DATASET EXCERPTS START

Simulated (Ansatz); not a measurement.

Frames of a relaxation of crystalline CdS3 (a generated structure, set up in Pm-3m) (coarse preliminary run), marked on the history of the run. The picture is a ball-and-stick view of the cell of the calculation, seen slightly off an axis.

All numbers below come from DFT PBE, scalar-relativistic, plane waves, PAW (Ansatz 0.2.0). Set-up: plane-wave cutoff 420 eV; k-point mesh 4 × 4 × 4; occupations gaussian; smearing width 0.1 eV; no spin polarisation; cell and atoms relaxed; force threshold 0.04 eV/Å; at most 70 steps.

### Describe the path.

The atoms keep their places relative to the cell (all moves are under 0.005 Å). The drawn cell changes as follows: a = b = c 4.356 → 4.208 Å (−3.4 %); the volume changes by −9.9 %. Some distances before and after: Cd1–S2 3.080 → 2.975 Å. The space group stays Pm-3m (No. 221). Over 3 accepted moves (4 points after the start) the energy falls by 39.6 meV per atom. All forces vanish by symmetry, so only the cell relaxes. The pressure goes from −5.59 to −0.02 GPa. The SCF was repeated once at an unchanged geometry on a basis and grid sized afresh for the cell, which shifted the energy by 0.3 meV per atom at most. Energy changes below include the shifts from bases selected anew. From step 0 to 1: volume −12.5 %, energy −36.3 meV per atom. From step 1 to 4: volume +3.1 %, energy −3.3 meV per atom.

DATASET EXCERPTS END

**REQUIRED ACTION**
All of the entries above must be transcribed exactly.

**TASK SOLUTION**
Simulated (Ansatz); not a measurement.

Frames of a relaxation of crystalline CdS3 (a generated structure, set up in Pm-3m) (coarse preliminary run), marked on the history of the run. The picture is a ball-and-stick view of the cell of the calculation, seen slightly off an axis.

All numbers below come from DFT PBE, scalar-relativistic, plane waves, PAW (Ansatz 0.2.0). Set-up: plane-wave cutoff 420 eV; k-point mesh 4 × 4 × 4; occupations gaussian; smearing width 0.1 eV; no spin polarisation; cell and atoms relaxed; force threshold 0.04 eV/Å; at most 70 steps.

### Describe the path.

The atoms keep their places relative to the cell (all moves are under 0.005 Å). The drawn cell changes as follows: a = b = c 4.356 → 4.208 Å (−3.4 %); the volume changes by −9.9 %. Some distances before and after: Cd1–S2 3.080 → 2.975 Å. The space group stays Pm-3m (No. 221). Over 3 accepted moves (4 points after the start) the energy falls by 39.6 meV per atom. All forces vanish by symmetry, so only the cell relaxes. The pressure goes from −5.59 to −0.02 GPa. The SCF was repeated once at an unchanged geometry on a basis and grid sized afresh for the cell, which shifted the energy by 0.3 meV per atom at most. Energy changes below include the shifts from bases selected anew. From step 0 to 1: volume −12.5 %, energy −36.3 meV per atom. From step 1 to 4: volume +3.1 %, energy −3.3 meV per atom.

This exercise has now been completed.